§ Assignment
Please repeat only the stretch of records running from the first line through the line that contains "Solution. X = Al, Z".

§ Records provided
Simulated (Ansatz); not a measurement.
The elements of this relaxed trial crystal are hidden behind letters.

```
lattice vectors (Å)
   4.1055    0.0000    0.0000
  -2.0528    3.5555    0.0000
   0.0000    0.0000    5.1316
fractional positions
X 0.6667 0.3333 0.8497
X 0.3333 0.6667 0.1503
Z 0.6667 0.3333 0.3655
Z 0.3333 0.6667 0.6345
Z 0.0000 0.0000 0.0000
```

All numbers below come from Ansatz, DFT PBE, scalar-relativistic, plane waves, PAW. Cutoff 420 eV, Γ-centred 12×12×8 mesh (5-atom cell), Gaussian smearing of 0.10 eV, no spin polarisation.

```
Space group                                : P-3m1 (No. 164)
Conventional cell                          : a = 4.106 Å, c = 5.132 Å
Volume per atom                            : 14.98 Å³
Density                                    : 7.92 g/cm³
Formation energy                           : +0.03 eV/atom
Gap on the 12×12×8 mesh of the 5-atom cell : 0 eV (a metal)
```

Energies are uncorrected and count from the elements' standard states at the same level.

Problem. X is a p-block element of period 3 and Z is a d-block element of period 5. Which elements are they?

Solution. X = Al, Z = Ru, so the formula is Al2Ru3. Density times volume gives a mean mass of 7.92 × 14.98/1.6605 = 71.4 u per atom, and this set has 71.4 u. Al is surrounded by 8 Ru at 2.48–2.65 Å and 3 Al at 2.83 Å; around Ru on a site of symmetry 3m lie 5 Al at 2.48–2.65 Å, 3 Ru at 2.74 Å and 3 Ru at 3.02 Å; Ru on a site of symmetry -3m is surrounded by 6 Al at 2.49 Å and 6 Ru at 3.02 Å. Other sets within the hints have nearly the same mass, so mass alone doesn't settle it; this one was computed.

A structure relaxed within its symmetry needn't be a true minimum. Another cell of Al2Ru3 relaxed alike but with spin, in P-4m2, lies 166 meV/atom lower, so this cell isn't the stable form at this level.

§ Written reply
Simulated (Ansatz); not a measurement.
The elements of this relaxed trial crystal are hidden behind letters.

```
lattice vectors (Å)
   4.1055    0.0000    0.0000
  -2.0528    3.5555    0.0000
   0.0000    0.0000    5.1316
fractional positions
X 0.6667 0.3333 0.8497
X 0.3333 0.6667 0.1503
Z 0.6667 0.3333 0.3655
Z 0.3333 0.6667 0.6345
Z 0.0000 0.0000 0.0000
```

All numbers below come from Ansatz, DFT PBE, scalar-relativistic, plane waves, PAW. Cutoff 420 eV, Γ-centred 12×12×8 mesh (5-atom cell), Gaussian smearing of 0.10 eV, no spin polarisation.

```
Space group                                : P-3m1 (No. 164)
Conventional cell                          : a = 4.106 Å, c = 5.132 Å
Volume per atom                            : 14.98 Å³
Density                                    : 7.92 g/cm³
Formation energy                           : +0.03 eV/atom
Gap on the 12×12×8 mesh of the 5-atom cell : 0 eV (a metal)
```

Energies are uncorrected and count from the elements' standard states at the same level.

Problem. X is a p-block element of period 3 and Z is a d-block element of period 5. Which elements are they?

Solution. X = Al, Z = Ru, so the formula is Al2Ru3. Density times volume gives a mean mass of 7.92 × 14.98/1.6605 = 71.4 u per atom, and this set has 71.4 u. Al is surrounded by 8 Ru at 2.48–2.65 Å and 3 Al at 2.83 Å; around Ru on a site of symmetry 3m lie 5 Al at 2.48–2.65 Å, 3 Ru at 2.74 Å and 3 Ru at 3.02 Å; Ru on a site of symmetry -3m is surrounded by 6 Al at 2.49 Å and 6 Ru at 3.02 Å. Other sets within the hints have nearly the same mass, so mass alone doesn't settle it; this one was computed.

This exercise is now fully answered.